▶ Entries provided:
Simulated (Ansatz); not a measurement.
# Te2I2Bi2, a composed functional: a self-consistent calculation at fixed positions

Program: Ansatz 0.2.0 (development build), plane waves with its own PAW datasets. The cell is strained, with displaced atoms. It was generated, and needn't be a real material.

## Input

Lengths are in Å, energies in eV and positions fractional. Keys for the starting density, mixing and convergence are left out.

▶ Assignment: Could you give the data above again, exact in every line?

▶ Exercise response:
Simulated (Ansatz); not a measurement.
# Te2I2Bi2, a composed functional: a self-consistent calculation at fixed positions

Program: Ansatz 0.2.0 (development build), plane waves with its own PAW datasets. The cell is strained, with displaced atoms. It was generated, and needn't be a real material.

## Input

Lengths are in Å, energies in eV and positions fractional. Keys for the starting density, mixing and convergence are left out.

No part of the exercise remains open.